Action item
Output the full set of records exactly.

Dataset entries
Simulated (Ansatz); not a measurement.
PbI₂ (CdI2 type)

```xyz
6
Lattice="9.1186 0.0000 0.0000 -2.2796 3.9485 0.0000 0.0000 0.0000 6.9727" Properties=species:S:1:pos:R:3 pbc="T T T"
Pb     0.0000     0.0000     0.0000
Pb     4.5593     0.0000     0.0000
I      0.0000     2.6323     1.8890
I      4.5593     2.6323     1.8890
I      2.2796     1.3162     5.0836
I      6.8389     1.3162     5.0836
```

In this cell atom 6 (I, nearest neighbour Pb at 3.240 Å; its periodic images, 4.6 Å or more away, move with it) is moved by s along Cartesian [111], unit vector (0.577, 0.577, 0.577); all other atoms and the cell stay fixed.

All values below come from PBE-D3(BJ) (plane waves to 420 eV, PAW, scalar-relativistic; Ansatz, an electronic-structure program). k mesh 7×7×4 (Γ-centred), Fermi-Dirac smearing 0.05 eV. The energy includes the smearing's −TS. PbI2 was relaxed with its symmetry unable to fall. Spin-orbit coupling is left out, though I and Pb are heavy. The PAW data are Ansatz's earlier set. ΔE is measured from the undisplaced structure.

Response area
Simulated (Ansatz); not a measurement.
PbI₂ (CdI2 type)

```xyz
6
Lattice="9.1186 0.0000 0.0000 -2.2796 3.9485 0.0000 0.0000 0.0000 6.9727" Properties=species:S:1:pos:R:3 pbc="T T T"
Pb     0.0000     0.0000     0.0000
Pb     4.5593     0.0000     0.0000
I      0.0000     2.6323     1.8890
I      4.5593     2.6323     1.8890
I      2.2796     1.3162     5.0836
I      6.8389     1.3162     5.0836
```

In this cell atom 6 (I, nearest neighbour Pb at 3.240 Å; its periodic images, 4.6 Å or more away, move with it) is moved by s along Cartesian [111], unit vector (0.577, 0.577, 0.577); all other atoms and the cell stay fixed.

All values below come from PBE-D3(BJ) (plane waves to 420 eV, PAW, scalar-relativistic; Ansatz, an electronic-structure program). k mesh 7×7×4 (Γ-centred), Fermi-Dirac smearing 0.05 eV. The energy includes the smearing's −TS. PbI2 was relaxed with its symmetry unable to fall. Spin-orbit coupling is left out, though I and Pb are heavy. The PAW data are Ansatz's earlier set. ΔE is measured from the undisplaced structure.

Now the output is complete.